* Extracted records
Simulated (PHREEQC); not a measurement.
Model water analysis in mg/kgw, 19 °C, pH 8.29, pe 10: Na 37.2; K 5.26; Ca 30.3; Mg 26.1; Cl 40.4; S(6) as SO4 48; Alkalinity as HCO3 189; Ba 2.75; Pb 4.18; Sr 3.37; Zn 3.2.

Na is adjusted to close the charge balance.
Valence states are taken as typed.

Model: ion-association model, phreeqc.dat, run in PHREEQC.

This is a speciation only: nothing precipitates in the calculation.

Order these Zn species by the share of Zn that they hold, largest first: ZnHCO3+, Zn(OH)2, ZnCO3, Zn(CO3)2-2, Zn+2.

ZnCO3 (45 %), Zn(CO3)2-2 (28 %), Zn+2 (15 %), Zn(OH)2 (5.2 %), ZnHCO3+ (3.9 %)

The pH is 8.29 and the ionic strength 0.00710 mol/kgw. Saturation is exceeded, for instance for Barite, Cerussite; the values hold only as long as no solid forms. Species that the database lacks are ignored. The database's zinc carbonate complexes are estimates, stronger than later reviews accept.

* Work task
When you reach the line holding "Na is adjusted to close the charge balance." in the records above, begin reproducing exactly, stop after the line holding "Order these Zn", and output nothing else.

* Worked solution
Na is adjusted to close the charge balance.
Valence states are taken as typed.

Model: ion-association model, phreeqc.dat, run in PHREEQC.

This is a speciation only: nothing precipitates in the calculation.

Order these Zn species by the share of Zn that they hold, largest first: ZnHCO3+, Zn(OH)2, ZnCO3, Zn(CO3)2-2, Zn+2.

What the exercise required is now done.